- [Record excerpts]:
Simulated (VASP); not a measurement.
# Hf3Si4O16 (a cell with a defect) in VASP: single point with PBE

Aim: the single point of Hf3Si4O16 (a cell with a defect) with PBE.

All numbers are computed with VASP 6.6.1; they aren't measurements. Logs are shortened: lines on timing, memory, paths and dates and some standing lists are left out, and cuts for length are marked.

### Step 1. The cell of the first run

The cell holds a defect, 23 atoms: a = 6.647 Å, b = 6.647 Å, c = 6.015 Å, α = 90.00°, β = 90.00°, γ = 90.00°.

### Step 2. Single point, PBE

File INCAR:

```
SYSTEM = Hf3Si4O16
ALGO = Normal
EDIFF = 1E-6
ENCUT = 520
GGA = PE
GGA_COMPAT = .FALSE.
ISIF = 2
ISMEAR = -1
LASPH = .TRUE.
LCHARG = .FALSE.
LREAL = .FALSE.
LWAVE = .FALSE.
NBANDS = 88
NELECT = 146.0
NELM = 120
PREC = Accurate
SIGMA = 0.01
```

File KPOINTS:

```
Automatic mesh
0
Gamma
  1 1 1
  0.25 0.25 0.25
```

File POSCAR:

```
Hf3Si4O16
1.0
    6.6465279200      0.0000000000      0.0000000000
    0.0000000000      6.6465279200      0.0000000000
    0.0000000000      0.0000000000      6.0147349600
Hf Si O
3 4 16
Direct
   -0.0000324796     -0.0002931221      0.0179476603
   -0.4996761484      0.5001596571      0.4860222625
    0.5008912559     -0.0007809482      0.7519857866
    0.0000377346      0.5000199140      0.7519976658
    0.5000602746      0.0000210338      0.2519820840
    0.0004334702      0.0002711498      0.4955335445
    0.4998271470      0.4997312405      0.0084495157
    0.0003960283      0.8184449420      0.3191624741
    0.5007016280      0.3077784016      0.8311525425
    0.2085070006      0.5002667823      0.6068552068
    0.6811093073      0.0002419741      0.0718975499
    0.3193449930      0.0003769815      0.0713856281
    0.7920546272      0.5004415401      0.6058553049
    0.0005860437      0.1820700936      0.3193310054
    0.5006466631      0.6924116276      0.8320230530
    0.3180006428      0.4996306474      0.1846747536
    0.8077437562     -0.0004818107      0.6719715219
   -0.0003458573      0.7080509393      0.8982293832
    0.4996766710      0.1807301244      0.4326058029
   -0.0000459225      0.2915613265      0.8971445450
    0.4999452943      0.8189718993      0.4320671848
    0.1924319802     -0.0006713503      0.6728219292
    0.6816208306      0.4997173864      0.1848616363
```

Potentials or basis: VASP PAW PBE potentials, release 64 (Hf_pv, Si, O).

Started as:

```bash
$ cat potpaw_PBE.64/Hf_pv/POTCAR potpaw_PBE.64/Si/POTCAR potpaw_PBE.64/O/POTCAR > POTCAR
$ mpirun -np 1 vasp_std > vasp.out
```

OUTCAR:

- [Action item]: One inclusive range is required: first line of the data through the line containing "Aim: the single". Set it down exactly and output nothing else.

- [Written solution]:
Simulated (VASP); not a measurement.
# Hf3Si4O16 (a cell with a defect) in VASP: single point with PBE

Aim: the single point of Hf3Si4O16 (a cell with a defect) with PBE.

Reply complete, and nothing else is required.